**TASK ITEM**. From the first line to the last, repeat the data below exactly.

**SOURCE MATERIAL**.
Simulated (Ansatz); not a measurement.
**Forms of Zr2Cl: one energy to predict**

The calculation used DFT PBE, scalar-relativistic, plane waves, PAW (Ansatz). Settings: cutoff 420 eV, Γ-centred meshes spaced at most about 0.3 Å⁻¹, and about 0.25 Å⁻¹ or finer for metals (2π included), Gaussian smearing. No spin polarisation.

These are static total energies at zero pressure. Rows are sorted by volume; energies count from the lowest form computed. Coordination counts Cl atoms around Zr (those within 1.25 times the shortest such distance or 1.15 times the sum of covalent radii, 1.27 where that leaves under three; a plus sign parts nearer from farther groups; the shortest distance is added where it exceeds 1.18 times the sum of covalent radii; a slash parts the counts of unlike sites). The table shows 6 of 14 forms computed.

**EXERCISE SOLUTION**.
Simulated (Ansatz); not a measurement.
**Forms of Zr2Cl: one energy to predict**

The calculation used DFT PBE, scalar-relativistic, plane waves, PAW (Ansatz). Settings: cutoff 420 eV, Γ-centred meshes spaced at most about 0.3 Å⁻¹, and about 0.25 Å⁻¹ or finer for metals (2π included), Gaussian smearing. No spin polarisation.

These are static total energies at zero pressure. Rows are sorted by volume; energies count from the lowest form computed. Coordination counts Cl atoms around Zr (those within 1.25 times the shortest such distance or 1.15 times the sum of covalent radii, 1.27 where that leaves under three; a plus sign parts nearer from farther groups; the shortest distance is added where it exceeds 1.18 times the sum of covalent radii; a slash parts the counts of unlike sites). The table shows 6 of 14 forms computed.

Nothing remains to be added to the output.